Entries shown Start Marker

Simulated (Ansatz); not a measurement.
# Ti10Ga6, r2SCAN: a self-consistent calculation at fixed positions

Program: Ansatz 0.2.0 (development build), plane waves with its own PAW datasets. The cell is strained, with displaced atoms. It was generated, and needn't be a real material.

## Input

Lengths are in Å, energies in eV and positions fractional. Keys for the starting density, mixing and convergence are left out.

Entries shown End Marker

_Activity_. Exactly as they appear above, return all of the records.

_Task response_.
Simulated (Ansatz); not a measurement.
# Ti10Ga6, r2SCAN: a self-consistent calculation at fixed positions

Program: Ansatz 0.2.0 (development build), plane waves with its own PAW datasets. The cell is strained, with displaced atoms. It was generated, and needn't be a real material.

## Input

Lengths are in Å, energies in eV and positions fractional. Keys for the starting density, mixing and convergence are left out.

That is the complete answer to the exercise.